→ Record excerpts:
= Beginning of Section =

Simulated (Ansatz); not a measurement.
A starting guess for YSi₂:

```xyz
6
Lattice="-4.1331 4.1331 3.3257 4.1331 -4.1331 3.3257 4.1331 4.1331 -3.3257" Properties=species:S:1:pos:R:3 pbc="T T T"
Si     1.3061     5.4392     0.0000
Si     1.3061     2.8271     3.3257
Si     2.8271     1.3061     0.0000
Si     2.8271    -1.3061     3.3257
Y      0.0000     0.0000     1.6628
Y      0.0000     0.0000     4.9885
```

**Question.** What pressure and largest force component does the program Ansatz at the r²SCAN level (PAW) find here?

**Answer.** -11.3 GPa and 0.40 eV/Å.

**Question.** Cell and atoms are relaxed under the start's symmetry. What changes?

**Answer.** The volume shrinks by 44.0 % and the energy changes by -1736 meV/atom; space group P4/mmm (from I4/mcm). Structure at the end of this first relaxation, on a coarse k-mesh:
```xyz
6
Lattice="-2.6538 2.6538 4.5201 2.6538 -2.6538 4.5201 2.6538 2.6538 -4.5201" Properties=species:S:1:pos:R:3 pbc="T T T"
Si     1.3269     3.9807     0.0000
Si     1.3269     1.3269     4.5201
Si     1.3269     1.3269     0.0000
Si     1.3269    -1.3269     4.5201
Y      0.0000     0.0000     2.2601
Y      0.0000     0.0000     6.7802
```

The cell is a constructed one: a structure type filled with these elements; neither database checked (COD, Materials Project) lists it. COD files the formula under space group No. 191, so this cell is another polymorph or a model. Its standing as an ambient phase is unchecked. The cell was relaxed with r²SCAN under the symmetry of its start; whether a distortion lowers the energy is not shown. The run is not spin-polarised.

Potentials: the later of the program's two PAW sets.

= End of Section =

→ Brief: The stopping point is the line containing "symmetry. What changes?". Reproduce exactly every line of the material from the first through that one.

→ Exercise response:
Simulated (Ansatz); not a measurement.
A starting guess for YSi₂:

```xyz
6
Lattice="-4.1331 4.1331 3.3257 4.1331 -4.1331 3.3257 4.1331 4.1331 -3.3257" Properties=species:S:1:pos:R:3 pbc="T T T"
Si     1.3061     5.4392     0.0000
Si     1.3061     2.8271     3.3257
Si     2.8271     1.3061     0.0000
Si     2.8271    -1.3061     3.3257
Y      0.0000     0.0000     1.6628
Y      0.0000     0.0000     4.9885
```

**Question.** What pressure and largest force component does the program Ansatz at the r²SCAN level (PAW) find here?

**Answer.** -11.3 GPa and 0.40 eV/Å.

**Question.** Cell and atoms are relaxed under the start's symmetry. What changes?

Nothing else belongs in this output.